====================

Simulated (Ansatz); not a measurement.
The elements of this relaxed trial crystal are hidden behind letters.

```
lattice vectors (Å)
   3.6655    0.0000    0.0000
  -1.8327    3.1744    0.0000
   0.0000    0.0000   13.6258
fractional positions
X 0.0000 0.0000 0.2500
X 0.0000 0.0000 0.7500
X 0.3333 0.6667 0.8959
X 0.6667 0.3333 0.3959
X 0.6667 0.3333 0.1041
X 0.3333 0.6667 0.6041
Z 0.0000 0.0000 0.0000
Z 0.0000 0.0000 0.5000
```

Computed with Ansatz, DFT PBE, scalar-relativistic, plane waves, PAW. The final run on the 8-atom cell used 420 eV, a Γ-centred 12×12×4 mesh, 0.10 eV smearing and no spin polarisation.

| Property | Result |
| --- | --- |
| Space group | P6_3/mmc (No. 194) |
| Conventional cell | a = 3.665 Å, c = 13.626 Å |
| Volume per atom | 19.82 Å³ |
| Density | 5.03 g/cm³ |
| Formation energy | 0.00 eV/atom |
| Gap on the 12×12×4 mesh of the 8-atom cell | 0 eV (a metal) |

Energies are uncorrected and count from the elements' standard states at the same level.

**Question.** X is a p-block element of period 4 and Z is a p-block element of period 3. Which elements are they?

====================

# Assigned task
Once you have read the entries, repeat them all exactly.

# Exercise solution
Simulated (Ansatz); not a measurement.
The elements of this relaxed trial crystal are hidden behind letters.

```
lattice vectors (Å)
   3.6655    0.0000    0.0000
  -1.8327    3.1744    0.0000
   0.0000    0.0000   13.6258
fractional positions
X 0.0000 0.0000 0.2500
X 0.0000 0.0000 0.7500
X 0.3333 0.6667 0.8959
X 0.6667 0.3333 0.3959
X 0.6667 0.3333 0.1041
X 0.3333 0.6667 0.6041
Z 0.0000 0.0000 0.0000
Z 0.0000 0.0000 0.5000
```

Computed with Ansatz, DFT PBE, scalar-relativistic, plane waves, PAW. The final run on the 8-atom cell used 420 eV, a Γ-centred 12×12×4 mesh, 0.10 eV smearing and no spin polarisation.

| Property | Result |
| --- | --- |
| Space group | P6_3/mmc (No. 194) |
| Conventional cell | a = 3.665 Å, c = 13.626 Å |
| Volume per atom | 19.82 Å³ |
| Density | 5.03 g/cm³ |
| Formation energy | 0.00 eV/atom |
| Gap on the 12×12×4 mesh of the 8-atom cell | 0 eV (a metal) |

Energies are uncorrected and count from the elements' standard states at the same level.

**Question.** X is a p-block element of period 4 and Z is a p-block element of period 3. Which elements are they?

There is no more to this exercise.